◆ **Assignment**: Output the data once more, exactly as given.

---------- Provided information

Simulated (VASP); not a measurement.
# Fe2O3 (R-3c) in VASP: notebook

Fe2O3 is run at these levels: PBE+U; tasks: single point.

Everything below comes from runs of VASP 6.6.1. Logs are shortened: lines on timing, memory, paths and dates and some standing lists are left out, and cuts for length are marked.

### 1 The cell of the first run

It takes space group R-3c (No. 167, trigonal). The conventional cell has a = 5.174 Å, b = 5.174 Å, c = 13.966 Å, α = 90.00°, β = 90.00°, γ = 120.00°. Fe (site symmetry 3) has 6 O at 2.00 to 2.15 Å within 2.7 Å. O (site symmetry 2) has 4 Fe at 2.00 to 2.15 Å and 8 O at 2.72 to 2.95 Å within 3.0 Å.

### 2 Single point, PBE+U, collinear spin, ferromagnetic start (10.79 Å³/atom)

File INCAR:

--------------------

◆ **Exercise response**:
Simulated (VASP); not a measurement.
# Fe2O3 (R-3c) in VASP: notebook

Fe2O3 is run at these levels: PBE+U; tasks: single point.

Everything below comes from runs of VASP 6.6.1. Logs are shortened: lines on timing, memory, paths and dates and some standing lists are left out, and cuts for length are marked.

### 1 The cell of the first run

It takes space group R-3c (No. 167, trigonal). The conventional cell has a = 5.174 Å, b = 5.174 Å, c = 13.966 Å, α = 90.00°, β = 90.00°, γ = 120.00°. Fe (site symmetry 3) has 6 O at 2.00 to 2.15 Å within 2.7 Å. O (site symmetry 2) has 4 Fe at 2.00 to 2.15 Å and 8 O at 2.72 to 2.95 Å within 3.0 Å.

### 2 Single point, PBE+U, collinear spin, ferromagnetic start (10.79 Å³/atom)

File INCAR:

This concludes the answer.